▶ ASSIGNED TASK:
Output all the data below verbatim.

++++++
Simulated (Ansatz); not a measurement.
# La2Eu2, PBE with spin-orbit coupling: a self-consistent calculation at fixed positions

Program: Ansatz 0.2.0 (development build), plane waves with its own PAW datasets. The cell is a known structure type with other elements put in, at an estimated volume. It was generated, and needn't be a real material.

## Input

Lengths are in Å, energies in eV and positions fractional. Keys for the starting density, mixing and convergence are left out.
++++++

▶ PROBLEM SOLUTION:
Simulated (Ansatz); not a measurement.
# La2Eu2, PBE with spin-orbit coupling: a self-consistent calculation at fixed positions

Program: Ansatz 0.2.0 (development build), plane waves with its own PAW datasets. The cell is a known structure type with other elements put in, at an estimated volume. It was generated, and needn't be a real material.

## Input

Lengths are in Å, energies in eV and positions fractional. Keys for the starting density, mixing and convergence are left out.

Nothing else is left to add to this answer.